Work item: Every record here should be printed again exactly.

Data shown:
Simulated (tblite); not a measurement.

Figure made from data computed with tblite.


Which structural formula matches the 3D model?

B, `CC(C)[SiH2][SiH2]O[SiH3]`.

Your response:
Simulated (tblite); not a measurement.

Figure made from data computed with tblite.


Which structural formula matches the 3D model?

B, `CC(C)[SiH2][SiH2]O[SiH3]`.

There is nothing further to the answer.